◆ **Given information**:
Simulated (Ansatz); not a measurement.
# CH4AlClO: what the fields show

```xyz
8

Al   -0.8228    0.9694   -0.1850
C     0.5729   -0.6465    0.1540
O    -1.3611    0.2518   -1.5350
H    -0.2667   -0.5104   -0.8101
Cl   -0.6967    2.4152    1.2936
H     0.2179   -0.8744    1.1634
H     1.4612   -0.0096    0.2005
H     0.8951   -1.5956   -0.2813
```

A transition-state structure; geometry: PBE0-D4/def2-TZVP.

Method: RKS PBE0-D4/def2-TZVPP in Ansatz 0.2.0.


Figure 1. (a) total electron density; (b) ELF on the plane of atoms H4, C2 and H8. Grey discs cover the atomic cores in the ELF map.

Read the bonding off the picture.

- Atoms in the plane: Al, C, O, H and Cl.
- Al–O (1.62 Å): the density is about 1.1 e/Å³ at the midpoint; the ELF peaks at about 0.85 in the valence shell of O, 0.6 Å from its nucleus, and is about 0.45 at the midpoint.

◆ **Work order**: Look above for the line with "# CH4AlClO: what the fields show" and the line with "- Atoms in the plane: Al, C, O, H and Cl."; transcribe both and all lines in between, exactly, and nothing else.

◆ **Answer space**:
# CH4AlClO: what the fields show

```xyz
8

Al   -0.8228    0.9694   -0.1850
C     0.5729   -0.6465    0.1540
O    -1.3611    0.2518   -1.5350
H    -0.2667   -0.5104   -0.8101
Cl   -0.6967    2.4152    1.2936
H     0.2179   -0.8744    1.1634
H     1.4612   -0.0096    0.2005
H     0.8951   -1.5956   -0.2813
```

A transition-state structure; geometry: PBE0-D4/def2-TZVP.

Method: RKS PBE0-D4/def2-TZVPP in Ansatz 0.2.0.


Figure 1. (a) total electron density; (b) ELF on the plane of atoms H4, C2 and H8. Grey discs cover the atomic cores in the ELF map.

Read the bonding off the picture.

- Atoms in the plane: Al, C, O, H and Cl.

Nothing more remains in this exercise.